- **REQUIRED ACTION**: Up to and including the line with "Method: DFT PBE, scalar-relativistic, plane", reproduce the listing below exactly, beginning at its first line.

[DATA SUPPLIED]

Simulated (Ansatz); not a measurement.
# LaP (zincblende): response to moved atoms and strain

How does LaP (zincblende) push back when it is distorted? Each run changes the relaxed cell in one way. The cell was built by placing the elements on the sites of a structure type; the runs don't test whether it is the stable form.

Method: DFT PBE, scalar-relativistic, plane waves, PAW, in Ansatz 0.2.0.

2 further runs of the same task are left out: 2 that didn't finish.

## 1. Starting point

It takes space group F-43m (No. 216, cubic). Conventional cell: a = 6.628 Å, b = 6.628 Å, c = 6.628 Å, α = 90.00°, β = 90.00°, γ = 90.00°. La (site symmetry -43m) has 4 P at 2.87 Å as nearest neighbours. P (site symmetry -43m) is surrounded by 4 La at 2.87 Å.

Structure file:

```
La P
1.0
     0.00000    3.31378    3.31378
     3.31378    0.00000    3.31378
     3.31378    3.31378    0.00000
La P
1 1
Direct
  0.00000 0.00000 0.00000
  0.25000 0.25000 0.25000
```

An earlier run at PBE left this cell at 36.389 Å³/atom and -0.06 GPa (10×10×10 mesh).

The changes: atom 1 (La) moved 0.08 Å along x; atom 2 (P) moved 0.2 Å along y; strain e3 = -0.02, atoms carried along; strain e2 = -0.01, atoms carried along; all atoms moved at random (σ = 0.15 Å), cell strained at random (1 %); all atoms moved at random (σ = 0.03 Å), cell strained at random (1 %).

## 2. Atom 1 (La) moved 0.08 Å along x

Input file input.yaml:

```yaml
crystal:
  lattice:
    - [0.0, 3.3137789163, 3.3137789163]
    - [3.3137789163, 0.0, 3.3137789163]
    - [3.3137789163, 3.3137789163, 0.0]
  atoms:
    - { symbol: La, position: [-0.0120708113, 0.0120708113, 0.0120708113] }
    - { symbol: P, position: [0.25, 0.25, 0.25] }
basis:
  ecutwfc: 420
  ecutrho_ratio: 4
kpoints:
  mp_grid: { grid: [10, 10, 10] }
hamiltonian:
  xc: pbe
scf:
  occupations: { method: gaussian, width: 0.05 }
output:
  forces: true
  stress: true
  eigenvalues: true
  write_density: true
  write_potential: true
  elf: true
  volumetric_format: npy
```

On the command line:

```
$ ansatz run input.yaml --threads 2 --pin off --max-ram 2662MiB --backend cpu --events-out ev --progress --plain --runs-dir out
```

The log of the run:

[/DATA SUPPLIED]

- **SOLUTION**:
Simulated (Ansatz); not a measurement.
# LaP (zincblende): response to moved atoms and strain

How does LaP (zincblende) push back when it is distorted? Each run changes the relaxed cell in one way. The cell was built by placing the elements on the sites of a structure type; the runs don't test whether it is the stable form.

Method: DFT PBE, scalar-relativistic, plane waves, PAW, in Ansatz 0.2.0.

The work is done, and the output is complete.